WORK ITEM
Reproduce each record exactly.

══════════

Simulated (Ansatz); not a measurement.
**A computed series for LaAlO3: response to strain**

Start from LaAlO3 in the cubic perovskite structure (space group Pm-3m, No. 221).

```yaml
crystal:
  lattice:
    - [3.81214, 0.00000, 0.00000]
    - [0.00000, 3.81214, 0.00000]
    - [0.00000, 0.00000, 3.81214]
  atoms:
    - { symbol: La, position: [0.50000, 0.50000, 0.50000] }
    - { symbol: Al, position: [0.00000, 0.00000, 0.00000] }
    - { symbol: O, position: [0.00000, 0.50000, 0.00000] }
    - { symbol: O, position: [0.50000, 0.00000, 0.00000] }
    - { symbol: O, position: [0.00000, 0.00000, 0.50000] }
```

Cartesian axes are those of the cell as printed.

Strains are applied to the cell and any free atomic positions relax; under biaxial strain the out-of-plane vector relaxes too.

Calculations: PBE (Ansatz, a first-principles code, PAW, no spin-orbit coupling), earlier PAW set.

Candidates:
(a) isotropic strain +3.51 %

══════════

ANSWER BOX
Simulated (Ansatz); not a measurement.
**A computed series for LaAlO3: response to strain**

Start from LaAlO3 in the cubic perovskite structure (space group Pm-3m, No. 221).

```yaml
crystal:
  lattice:
    - [3.81214, 0.00000, 0.00000]
    - [0.00000, 3.81214, 0.00000]
    - [0.00000, 0.00000, 3.81214]
  atoms:
    - { symbol: La, position: [0.50000, 0.50000, 0.50000] }
    - { symbol: Al, position: [0.00000, 0.00000, 0.00000] }
    - { symbol: O, position: [0.00000, 0.50000, 0.00000] }
    - { symbol: O, position: [0.50000, 0.00000, 0.00000] }
    - { symbol: O, position: [0.00000, 0.00000, 0.50000] }
```

Cartesian axes are those of the cell as printed.

Strains are applied to the cell and any free atomic positions relax; under biaxial strain the out-of-plane vector relaxes too.

Calculations: PBE (Ansatz, a first-principles code, PAW, no spin-orbit coupling), earlier PAW set.

Candidates:
(a) isotropic strain +3.51 %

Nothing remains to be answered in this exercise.